#### [BRIEF]
For the material below, return exactly the lines starting at the line containing "2.6 | 0.74 |" and ending at the line containing "20.7 | 0.13 |", both ends included, and no others.

· · · · ·

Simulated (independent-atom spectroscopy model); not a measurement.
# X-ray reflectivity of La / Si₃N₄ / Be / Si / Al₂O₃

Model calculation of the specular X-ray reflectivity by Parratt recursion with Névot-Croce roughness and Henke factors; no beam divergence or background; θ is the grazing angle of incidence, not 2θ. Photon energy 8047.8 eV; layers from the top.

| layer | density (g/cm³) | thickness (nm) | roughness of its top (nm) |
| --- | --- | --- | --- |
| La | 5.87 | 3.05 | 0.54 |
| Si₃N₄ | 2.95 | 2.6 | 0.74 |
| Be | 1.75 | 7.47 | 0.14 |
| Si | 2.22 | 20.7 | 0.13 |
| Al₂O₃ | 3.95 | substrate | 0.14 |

· · · · ·

#### [WRITTEN REPLY]
| Si₃N₄ | 2.95 | 2.6 | 0.74 |
| Be | 1.75 | 7.47 | 0.14 |
| Si | 2.22 | 20.7 | 0.13 |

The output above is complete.